_WORK REQUEST_: Every entry is to be written out word for word.

_DATASET ENTRIES_:
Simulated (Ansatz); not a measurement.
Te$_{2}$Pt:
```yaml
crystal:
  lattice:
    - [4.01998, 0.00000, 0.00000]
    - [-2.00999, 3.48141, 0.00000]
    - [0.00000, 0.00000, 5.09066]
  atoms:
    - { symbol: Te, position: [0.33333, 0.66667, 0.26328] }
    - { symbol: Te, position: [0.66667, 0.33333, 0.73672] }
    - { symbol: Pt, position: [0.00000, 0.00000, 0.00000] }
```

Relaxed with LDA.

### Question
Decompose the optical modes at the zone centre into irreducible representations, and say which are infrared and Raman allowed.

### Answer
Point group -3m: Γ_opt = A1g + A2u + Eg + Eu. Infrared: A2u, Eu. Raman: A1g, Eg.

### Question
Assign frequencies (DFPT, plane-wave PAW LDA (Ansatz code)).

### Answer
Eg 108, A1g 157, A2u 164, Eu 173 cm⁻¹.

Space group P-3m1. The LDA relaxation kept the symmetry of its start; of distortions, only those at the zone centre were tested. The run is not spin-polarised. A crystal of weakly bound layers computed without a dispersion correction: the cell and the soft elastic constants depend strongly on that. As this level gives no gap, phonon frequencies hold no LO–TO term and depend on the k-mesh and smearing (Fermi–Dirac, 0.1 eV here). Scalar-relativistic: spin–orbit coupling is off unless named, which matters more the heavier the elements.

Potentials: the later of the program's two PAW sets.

_ANSWER AREA_:
Simulated (Ansatz); not a measurement.
Te$_{2}$Pt:
```yaml
crystal:
  lattice:
    - [4.01998, 0.00000, 0.00000]
    - [-2.00999, 3.48141, 0.00000]
    - [0.00000, 0.00000, 5.09066]
  atoms:
    - { symbol: Te, position: [0.33333, 0.66667, 0.26328] }
    - { symbol: Te, position: [0.66667, 0.33333, 0.73672] }
    - { symbol: Pt, position: [0.00000, 0.00000, 0.00000] }
```

Relaxed with LDA.

### Question
Decompose the optical modes at the zone centre into irreducible representations, and say which are infrared and Raman allowed.

### Answer
Point group -3m: Γ_opt = A1g + A2u + Eg + Eu. Infrared: A2u, Eu. Raman: A1g, Eg.

### Question
Assign frequencies (DFPT, plane-wave PAW LDA (Ansatz code)).

### Answer
Eg 108, A1g 157, A2u 164, Eu 173 cm⁻¹.

Space group P-3m1. The LDA relaxation kept the symmetry of its start; of distortions, only those at the zone centre were tested. The run is not spin-polarised. A crystal of weakly bound layers computed without a dispersion correction: the cell and the soft elastic constants depend strongly on that. As this level gives no gap, phonon frequencies hold no LO–TO term and depend on the k-mesh and smearing (Fermi–Dirac, 0.1 eV here). Scalar-relativistic: spin–orbit coupling is off unless named, which matters more the heavier the elements.

Potentials: the later of the program's two PAW sets.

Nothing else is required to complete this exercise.